▶ _INFORMATION PROVIDED_:
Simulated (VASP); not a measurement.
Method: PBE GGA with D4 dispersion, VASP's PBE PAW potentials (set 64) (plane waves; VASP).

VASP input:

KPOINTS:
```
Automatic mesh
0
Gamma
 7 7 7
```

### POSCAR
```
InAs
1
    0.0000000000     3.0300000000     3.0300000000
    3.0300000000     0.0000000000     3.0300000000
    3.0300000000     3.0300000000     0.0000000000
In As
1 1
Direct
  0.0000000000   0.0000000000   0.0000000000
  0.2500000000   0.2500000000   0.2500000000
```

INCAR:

▶ _ASSIGNMENT_:
Every entry, from top to bottom, should be repeated word for word.

▶ _YOUR RESPONSE_:
Simulated (VASP); not a measurement.
Method: PBE GGA with D4 dispersion, VASP's PBE PAW potentials (set 64) (plane waves; VASP).

VASP input:

KPOINTS:
```
Automatic mesh
0
Gamma
 7 7 7
```

### POSCAR
```
InAs
1
    0.0000000000     3.0300000000     3.0300000000
    3.0300000000     0.0000000000     3.0300000000
    3.0300000000     3.0300000000     0.0000000000
In As
1 1
Direct
  0.0000000000   0.0000000000   0.0000000000
  0.2500000000   0.2500000000   0.2500000000
```

INCAR:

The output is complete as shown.